* _Work instruction_: Please transcribe the entries below without changing a single character.

* _Material shown_:
= Beginning of Section =

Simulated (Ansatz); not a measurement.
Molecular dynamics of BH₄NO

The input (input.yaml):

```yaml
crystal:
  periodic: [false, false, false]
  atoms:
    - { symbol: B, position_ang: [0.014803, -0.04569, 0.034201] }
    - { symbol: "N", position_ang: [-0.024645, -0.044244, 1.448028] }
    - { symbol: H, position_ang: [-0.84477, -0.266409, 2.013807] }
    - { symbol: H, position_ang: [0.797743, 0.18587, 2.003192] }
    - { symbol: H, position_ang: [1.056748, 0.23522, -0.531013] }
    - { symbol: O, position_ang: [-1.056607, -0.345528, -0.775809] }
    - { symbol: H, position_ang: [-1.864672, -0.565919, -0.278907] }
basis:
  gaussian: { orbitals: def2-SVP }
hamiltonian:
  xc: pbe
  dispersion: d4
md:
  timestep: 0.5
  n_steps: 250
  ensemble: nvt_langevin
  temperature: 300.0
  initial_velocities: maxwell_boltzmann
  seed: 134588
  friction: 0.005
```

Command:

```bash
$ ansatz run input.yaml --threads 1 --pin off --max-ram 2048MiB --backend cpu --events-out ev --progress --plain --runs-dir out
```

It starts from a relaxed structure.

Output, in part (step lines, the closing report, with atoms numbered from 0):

= End of Section =

* _Your response_:
Simulated (Ansatz); not a measurement.
Molecular dynamics of BH₄NO

The input (input.yaml):

```yaml
crystal:
  periodic: [false, false, false]
  atoms:
    - { symbol: B, position_ang: [0.014803, -0.04569, 0.034201] }
    - { symbol: "N", position_ang: [-0.024645, -0.044244, 1.448028] }
    - { symbol: H, position_ang: [-0.84477, -0.266409, 2.013807] }
    - { symbol: H, position_ang: [0.797743, 0.18587, 2.003192] }
    - { symbol: H, position_ang: [1.056748, 0.23522, -0.531013] }
    - { symbol: O, position_ang: [-1.056607, -0.345528, -0.775809] }
    - { symbol: H, position_ang: [-1.864672, -0.565919, -0.278907] }
basis:
  gaussian: { orbitals: def2-SVP }
hamiltonian:
  xc: pbe
  dispersion: d4
md:
  timestep: 0.5
  n_steps: 250
  ensemble: nvt_langevin
  temperature: 300.0
  initial_velocities: maxwell_boltzmann
  seed: 134588
  friction: 0.005
```

Command:

```bash
$ ansatz run input.yaml --threads 1 --pin off --max-ram 2048MiB --backend cpu --events-out ev --progress --plain --runs-dir out
```

It starts from a relaxed structure.

Output, in part (step lines, the closing report, with atoms numbered from 0):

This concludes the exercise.